• **Work request**: Transcribe exactly each line of the entries, from the opening line to the line with "- Free energy: -5480.5707", with both of those lines included.

○ ○ ○ ○ ○ ○ ○
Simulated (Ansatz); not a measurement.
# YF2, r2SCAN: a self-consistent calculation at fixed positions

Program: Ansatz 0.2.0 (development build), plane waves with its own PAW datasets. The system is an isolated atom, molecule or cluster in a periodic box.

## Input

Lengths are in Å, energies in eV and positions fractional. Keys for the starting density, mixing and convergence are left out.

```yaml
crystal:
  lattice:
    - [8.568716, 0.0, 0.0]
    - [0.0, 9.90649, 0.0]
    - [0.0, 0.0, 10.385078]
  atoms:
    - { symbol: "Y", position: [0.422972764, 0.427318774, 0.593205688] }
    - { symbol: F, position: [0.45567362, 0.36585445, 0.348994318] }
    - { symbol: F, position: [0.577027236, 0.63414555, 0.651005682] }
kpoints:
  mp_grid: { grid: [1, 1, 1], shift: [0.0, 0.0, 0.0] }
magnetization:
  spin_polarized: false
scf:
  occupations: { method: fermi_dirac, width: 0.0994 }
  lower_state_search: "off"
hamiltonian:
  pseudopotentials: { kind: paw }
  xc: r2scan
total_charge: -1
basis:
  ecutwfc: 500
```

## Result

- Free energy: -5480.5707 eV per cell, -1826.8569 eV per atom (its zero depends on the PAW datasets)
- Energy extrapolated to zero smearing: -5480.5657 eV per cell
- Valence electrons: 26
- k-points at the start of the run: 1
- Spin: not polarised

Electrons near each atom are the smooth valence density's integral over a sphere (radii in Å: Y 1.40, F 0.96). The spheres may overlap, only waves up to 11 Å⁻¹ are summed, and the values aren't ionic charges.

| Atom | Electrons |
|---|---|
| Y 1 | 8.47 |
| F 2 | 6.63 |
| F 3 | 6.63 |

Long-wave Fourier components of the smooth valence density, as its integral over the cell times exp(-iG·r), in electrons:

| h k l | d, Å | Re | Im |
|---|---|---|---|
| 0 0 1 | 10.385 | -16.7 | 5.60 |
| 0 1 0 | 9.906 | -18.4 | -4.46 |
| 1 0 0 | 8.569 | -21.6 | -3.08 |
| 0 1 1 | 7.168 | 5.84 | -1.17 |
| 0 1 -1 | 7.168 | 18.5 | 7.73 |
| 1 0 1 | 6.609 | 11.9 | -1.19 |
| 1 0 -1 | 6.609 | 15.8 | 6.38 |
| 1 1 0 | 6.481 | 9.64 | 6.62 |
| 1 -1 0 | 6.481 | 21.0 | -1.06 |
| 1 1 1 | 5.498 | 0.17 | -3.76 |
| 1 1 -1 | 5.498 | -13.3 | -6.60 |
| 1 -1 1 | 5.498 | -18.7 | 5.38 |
○ ○ ○ ○ ○ ○ ○

• **Expected answer**:
Simulated (Ansatz); not a measurement.
# YF2, r2SCAN: a self-consistent calculation at fixed positions

Program: Ansatz 0.2.0 (development build), plane waves with its own PAW datasets. The system is an isolated atom, molecule or cluster in a periodic box.

## Input

Lengths are in Å, energies in eV and positions fractional. Keys for the starting density, mixing and convergence are left out.

```yaml
crystal:
  lattice:
    - [8.568716, 0.0, 0.0]
    - [0.0, 9.90649, 0.0]
    - [0.0, 0.0, 10.385078]
  atoms:
    - { symbol: "Y", position: [0.422972764, 0.427318774, 0.593205688] }
    - { symbol: F, position: [0.45567362, 0.36585445, 0.348994318] }
    - { symbol: F, position: [0.577027236, 0.63414555, 0.651005682] }
kpoints:
  mp_grid: { grid: [1, 1, 1], shift: [0.0, 0.0, 0.0] }
magnetization:
  spin_polarized: false
scf:
  occupations: { method: fermi_dirac, width: 0.0994 }
  lower_state_search: "off"
hamiltonian:
  pseudopotentials: { kind: paw }
  xc: r2scan
total_charge: -1
basis:
  ecutwfc: 500
```

## Result

- Free energy: -5480.5707 eV per cell, -1826.8569 eV per atom (its zero depends on the PAW datasets)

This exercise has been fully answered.